________________________
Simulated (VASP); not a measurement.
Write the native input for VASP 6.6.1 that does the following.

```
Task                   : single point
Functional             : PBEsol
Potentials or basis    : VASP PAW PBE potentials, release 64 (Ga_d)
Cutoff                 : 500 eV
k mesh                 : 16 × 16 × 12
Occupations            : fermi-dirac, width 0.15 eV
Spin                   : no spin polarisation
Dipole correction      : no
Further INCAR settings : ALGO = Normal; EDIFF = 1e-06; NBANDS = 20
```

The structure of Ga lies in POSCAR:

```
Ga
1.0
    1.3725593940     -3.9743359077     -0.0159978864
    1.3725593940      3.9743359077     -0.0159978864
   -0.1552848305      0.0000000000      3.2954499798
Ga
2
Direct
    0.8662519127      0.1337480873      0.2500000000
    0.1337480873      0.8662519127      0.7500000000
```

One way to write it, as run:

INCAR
________________________

Exercise -> Could you print all of the data above once more, unaltered?

Answer space ->
Simulated (VASP); not a measurement.
Write the native input for VASP 6.6.1 that does the following.

```
Task                   : single point
Functional             : PBEsol
Potentials or basis    : VASP PAW PBE potentials, release 64 (Ga_d)
Cutoff                 : 500 eV
k mesh                 : 16 × 16 × 12
Occupations            : fermi-dirac, width 0.15 eV
Spin                   : no spin polarisation
Dipole correction      : no
Further INCAR settings : ALGO = Normal; EDIFF = 1e-06; NBANDS = 20
```

The structure of Ga lies in POSCAR:

```
Ga
1.0
    1.3725593940     -3.9743359077     -0.0159978864
    1.3725593940      3.9743359077     -0.0159978864
   -0.1552848305      0.0000000000      3.2954499798
Ga
2
Direct
    0.8662519127      0.1337480873      0.2500000000
    0.1337480873      0.8662519127      0.7500000000
```

One way to write it, as run:

INCAR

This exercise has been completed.